_Work order:_ Send back the entries below exactly as they appear.

** Given data follows **

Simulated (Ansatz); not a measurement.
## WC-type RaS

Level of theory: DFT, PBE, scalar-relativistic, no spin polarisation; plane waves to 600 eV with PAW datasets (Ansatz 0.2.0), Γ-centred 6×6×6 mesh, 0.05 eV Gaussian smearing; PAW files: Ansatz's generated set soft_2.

** End of Given data **

_Written response:_
Simulated (Ansatz); not a measurement.
## WC-type RaS

Level of theory: DFT, PBE, scalar-relativistic, no spin polarisation; plane waves to 600 eV with PAW datasets (Ansatz 0.2.0), Γ-centred 6×6×6 mesh, 0.05 eV Gaussian smearing; PAW files: Ansatz's generated set soft_2.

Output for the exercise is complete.